§ **Extracted material**:
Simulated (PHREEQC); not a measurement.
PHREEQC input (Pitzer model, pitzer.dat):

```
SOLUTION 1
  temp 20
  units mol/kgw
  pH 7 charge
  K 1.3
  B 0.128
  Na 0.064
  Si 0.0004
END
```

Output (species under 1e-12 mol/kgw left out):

§ **Task item**:
In this exercise, you retype all of the data exactly as it appears above.

§ **Exercise output**:
Simulated (PHREEQC); not a measurement.
PHREEQC input (Pitzer model, pitzer.dat):

```
SOLUTION 1
  temp 20
  units mol/kgw
  pH 7 charge
  K 1.3
  B 0.128
  Na 0.064
  Si 0.0004
END
```

Output (species under 1e-12 mol/kgw left out):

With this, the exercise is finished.